THE DATA Start Marker

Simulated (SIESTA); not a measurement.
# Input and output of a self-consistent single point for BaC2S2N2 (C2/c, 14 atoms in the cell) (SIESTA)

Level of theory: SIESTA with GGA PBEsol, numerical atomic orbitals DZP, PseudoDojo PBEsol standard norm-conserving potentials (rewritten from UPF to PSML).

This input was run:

THE DATA End Marker

TASK ITEM: Please copy the data in full, character for character.

WRITTEN REPLY:
Simulated (SIESTA); not a measurement.
# Input and output of a self-consistent single point for BaC2S2N2 (C2/c, 14 atoms in the cell) (SIESTA)

Level of theory: SIESTA with GGA PBEsol, numerical atomic orbitals DZP, PseudoDojo PBEsol standard norm-conserving potentials (rewritten from UPF to PSML).

This input was run:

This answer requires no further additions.